INFORMATION SHOWN:
--

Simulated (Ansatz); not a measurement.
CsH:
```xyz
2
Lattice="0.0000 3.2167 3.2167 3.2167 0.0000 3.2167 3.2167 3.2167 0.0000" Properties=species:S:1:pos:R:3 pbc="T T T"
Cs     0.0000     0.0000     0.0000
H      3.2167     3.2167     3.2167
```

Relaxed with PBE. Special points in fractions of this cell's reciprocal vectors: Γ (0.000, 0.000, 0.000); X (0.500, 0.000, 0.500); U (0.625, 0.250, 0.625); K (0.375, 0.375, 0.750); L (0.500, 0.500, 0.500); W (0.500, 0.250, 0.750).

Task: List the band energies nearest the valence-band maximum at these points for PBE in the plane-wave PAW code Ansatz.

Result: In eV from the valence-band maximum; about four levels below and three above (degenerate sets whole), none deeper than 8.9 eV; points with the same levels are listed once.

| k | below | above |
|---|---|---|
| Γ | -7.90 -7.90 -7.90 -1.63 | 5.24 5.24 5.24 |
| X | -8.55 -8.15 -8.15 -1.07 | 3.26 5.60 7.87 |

--

ASSIGNED TASK: Starting at the line above that contains "Task: List the", repeat each line exactly up to and including the line that contains "5.24 5.24 |", and stop there.

ANSWER AREA:
Task: List the band energies nearest the valence-band maximum at these points for PBE in the plane-wave PAW code Ansatz.

Result: In eV from the valence-band maximum; about four levels below and three above (degenerate sets whole), none deeper than 8.9 eV; points with the same levels are listed once.

| k | below | above |
|---|---|---|
| Γ | -7.90 -7.90 -7.90 -1.63 | 5.24 5.24 5.24 |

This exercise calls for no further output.